------

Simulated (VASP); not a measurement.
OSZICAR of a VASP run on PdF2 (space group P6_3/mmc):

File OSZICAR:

------

Write out every line of the data again, exactly as it reads.

Response>
Simulated (VASP); not a measurement.
OSZICAR of a VASP run on PdF2 (space group P6_3/mmc):

File OSZICAR:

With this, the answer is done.